- EXTRACTED RECORDS:
BEGIN

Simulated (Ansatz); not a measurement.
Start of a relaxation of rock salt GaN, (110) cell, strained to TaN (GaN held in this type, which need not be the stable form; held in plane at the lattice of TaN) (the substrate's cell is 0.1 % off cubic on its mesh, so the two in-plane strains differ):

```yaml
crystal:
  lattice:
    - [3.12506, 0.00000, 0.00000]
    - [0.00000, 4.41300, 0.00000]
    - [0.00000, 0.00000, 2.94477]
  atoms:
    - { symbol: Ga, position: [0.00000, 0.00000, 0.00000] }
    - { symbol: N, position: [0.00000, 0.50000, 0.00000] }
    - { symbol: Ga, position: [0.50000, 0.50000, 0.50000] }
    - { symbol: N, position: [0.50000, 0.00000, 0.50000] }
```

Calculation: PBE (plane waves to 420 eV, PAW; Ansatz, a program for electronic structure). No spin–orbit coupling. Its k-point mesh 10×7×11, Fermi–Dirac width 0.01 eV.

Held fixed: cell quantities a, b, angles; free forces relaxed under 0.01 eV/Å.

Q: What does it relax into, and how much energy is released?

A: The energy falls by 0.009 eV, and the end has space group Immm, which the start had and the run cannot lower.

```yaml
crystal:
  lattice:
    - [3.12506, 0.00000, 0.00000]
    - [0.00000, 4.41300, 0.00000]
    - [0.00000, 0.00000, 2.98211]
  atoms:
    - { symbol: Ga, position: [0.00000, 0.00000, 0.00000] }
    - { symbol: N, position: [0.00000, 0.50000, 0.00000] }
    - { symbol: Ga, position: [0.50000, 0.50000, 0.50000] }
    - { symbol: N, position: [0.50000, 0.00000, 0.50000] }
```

END

- WORK INSTRUCTION: I'd like an exact copy of the lines above, from the very first one through the line that contains "Held fixed: cell", with nothing else added.

- TASK SOLUTION:
Simulated (Ansatz); not a measurement.
Start of a relaxation of rock salt GaN, (110) cell, strained to TaN (GaN held in this type, which need not be the stable form; held in plane at the lattice of TaN) (the substrate's cell is 0.1 % off cubic on its mesh, so the two in-plane strains differ):

```yaml
crystal:
  lattice:
    - [3.12506, 0.00000, 0.00000]
    - [0.00000, 4.41300, 0.00000]
    - [0.00000, 0.00000, 2.94477]
  atoms:
    - { symbol: Ga, position: [0.00000, 0.00000, 0.00000] }
    - { symbol: N, position: [0.00000, 0.50000, 0.00000] }
    - { symbol: Ga, position: [0.50000, 0.50000, 0.50000] }
    - { symbol: N, position: [0.50000, 0.00000, 0.50000] }
```

Calculation: PBE (plane waves to 420 eV, PAW; Ansatz, a program for electronic structure). No spin–orbit coupling. Its k-point mesh 10×7×11, Fermi–Dirac width 0.01 eV.

Held fixed: cell quantities a, b, angles; free forces relaxed under 0.01 eV/Å.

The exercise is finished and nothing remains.